§ Assignment:
Please return the lines of the data below, word for word, from the first line through the line containing "Starting structure of".

***
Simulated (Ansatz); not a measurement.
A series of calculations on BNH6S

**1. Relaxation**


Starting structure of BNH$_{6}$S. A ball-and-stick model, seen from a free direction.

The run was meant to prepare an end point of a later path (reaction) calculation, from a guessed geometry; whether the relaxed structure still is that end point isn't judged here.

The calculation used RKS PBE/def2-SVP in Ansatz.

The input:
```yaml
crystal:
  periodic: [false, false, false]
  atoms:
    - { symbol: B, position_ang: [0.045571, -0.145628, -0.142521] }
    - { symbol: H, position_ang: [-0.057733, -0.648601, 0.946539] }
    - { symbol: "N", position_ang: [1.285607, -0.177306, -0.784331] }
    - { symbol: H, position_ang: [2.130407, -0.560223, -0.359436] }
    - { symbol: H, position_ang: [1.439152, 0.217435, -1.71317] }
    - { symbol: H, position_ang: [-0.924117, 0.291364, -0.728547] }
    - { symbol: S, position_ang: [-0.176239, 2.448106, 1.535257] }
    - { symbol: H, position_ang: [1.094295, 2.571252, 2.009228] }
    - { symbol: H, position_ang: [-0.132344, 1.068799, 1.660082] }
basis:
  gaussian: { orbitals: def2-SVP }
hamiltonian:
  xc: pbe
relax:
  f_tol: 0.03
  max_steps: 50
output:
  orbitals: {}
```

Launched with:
***

§ Result:
Simulated (Ansatz); not a measurement.
A series of calculations on BNH6S

**1. Relaxation**


Starting structure of BNH$_{6}$S. A ball-and-stick model, seen from a free direction.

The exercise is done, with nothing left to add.